*Extracted material*.
-- Opening Marker --

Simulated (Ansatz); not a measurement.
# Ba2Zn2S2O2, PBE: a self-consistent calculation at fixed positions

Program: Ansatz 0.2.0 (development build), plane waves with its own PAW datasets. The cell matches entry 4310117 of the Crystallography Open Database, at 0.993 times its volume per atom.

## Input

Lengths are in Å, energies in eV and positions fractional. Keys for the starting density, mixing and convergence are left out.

-- Closing Marker --

Give back the material exactly as it is shown above.

Simulated (Ansatz); not a measurement.
# Ba2Zn2S2O2, PBE: a self-consistent calculation at fixed positions

Program: Ansatz 0.2.0 (development build), plane waves with its own PAW datasets. The cell matches entry 4310117 of the Crystallography Open Database, at 0.993 times its volume per atom.

## Input

Lengths are in Å, energies in eV and positions fractional. Keys for the starting density, mixing and convergence are left out.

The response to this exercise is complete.